REQUIREMENT: Starting at the top of the entries below, set down each line exactly as written, and stop after the line containing "# Pd3Cr3Pb3, LDA".

____ EXERCISE DATA

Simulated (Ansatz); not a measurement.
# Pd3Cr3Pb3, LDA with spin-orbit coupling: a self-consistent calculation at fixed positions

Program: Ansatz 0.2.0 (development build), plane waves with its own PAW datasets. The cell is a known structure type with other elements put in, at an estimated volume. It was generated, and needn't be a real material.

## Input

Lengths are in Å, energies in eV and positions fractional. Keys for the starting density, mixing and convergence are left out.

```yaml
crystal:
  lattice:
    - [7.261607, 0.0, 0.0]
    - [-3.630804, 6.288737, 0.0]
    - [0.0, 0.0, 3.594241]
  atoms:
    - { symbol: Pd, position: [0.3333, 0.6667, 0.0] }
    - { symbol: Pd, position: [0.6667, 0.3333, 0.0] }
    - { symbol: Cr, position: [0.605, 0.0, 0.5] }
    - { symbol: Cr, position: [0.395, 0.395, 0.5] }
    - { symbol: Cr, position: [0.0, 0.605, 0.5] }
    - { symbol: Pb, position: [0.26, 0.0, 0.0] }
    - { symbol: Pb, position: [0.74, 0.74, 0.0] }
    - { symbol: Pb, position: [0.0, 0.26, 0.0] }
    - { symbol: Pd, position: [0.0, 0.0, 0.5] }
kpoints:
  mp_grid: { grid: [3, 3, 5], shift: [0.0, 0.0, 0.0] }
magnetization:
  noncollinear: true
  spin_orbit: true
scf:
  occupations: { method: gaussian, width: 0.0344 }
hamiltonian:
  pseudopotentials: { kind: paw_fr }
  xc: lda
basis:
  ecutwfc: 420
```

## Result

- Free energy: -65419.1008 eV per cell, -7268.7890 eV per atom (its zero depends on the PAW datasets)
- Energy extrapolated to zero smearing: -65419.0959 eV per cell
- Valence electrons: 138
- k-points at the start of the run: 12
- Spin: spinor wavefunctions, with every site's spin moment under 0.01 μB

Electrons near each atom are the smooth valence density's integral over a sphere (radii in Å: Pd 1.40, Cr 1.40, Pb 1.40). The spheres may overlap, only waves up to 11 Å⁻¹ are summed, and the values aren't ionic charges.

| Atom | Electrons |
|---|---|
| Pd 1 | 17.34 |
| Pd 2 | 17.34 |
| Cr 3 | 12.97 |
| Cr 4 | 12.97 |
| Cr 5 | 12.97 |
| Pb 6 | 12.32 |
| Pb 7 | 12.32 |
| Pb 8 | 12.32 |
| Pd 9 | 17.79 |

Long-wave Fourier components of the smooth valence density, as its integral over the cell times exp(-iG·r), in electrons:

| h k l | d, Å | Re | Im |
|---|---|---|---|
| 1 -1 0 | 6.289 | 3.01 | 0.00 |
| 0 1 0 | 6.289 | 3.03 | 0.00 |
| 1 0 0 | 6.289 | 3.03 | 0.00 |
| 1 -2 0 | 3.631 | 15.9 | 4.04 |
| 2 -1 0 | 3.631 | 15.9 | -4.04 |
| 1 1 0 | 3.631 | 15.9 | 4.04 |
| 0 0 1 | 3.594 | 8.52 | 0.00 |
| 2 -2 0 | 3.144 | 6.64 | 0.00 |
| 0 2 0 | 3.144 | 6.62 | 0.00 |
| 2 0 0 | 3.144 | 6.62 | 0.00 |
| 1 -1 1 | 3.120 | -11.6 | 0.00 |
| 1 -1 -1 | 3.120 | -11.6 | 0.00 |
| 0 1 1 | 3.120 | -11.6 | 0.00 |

________

WRITTEN RESPONSE:
Simulated (Ansatz); not a measurement.
# Pd3Cr3Pb3, LDA with spin-orbit coupling: a self-consistent calculation at fixed positions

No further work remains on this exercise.